> _DATA UNDER STUDY_:
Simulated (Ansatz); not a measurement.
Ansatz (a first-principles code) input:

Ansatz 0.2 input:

> _ACTIVITY_:
Your answer must be the data above, copied exactly from its first line through the line containing "Ansatz (a first-principles", and nothing more.

> _TASK ANSWER_:
Simulated (Ansatz); not a measurement.
Ansatz (a first-principles code) input:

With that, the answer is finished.